(Extracted data)

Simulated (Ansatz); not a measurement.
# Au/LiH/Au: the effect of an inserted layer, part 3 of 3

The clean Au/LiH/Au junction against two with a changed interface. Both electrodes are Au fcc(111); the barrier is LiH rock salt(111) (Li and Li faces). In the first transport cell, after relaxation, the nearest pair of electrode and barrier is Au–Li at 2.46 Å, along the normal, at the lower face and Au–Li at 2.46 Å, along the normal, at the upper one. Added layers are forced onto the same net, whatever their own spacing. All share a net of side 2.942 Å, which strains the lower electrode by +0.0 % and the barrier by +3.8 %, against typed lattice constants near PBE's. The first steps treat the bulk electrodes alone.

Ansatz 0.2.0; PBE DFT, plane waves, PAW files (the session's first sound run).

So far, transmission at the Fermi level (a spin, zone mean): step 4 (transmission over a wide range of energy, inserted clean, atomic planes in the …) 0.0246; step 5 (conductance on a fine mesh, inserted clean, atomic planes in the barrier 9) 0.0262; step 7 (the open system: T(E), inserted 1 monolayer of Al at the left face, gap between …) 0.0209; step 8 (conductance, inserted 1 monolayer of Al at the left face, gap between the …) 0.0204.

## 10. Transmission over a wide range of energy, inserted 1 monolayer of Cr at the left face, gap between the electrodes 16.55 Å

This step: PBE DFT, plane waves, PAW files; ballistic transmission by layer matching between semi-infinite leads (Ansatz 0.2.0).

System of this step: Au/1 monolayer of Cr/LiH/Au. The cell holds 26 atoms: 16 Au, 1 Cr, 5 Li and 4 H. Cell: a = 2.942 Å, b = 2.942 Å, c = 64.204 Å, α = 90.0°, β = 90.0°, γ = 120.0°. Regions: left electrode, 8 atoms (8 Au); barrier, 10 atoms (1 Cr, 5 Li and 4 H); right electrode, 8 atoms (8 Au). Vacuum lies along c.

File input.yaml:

(End Extracted data)

Could you output, exactly and with nothing else, the lines from the start of the records through the line containing "Ansatz 0.2.0; PBE"?

Simulated (Ansatz); not a measurement.
# Au/LiH/Au: the effect of an inserted layer, part 3 of 3

The clean Au/LiH/Au junction against two with a changed interface. Both electrodes are Au fcc(111); the barrier is LiH rock salt(111) (Li and Li faces). In the first transport cell, after relaxation, the nearest pair of electrode and barrier is Au–Li at 2.46 Å, along the normal, at the lower face and Au–Li at 2.46 Å, along the normal, at the upper one. Added layers are forced onto the same net, whatever their own spacing. All share a net of side 2.942 Å, which strains the lower electrode by +0.0 % and the barrier by +3.8 %, against typed lattice constants near PBE's. The first steps treat the bulk electrodes alone.

Ansatz 0.2.0; PBE DFT, plane waves, PAW files (the session's first sound run).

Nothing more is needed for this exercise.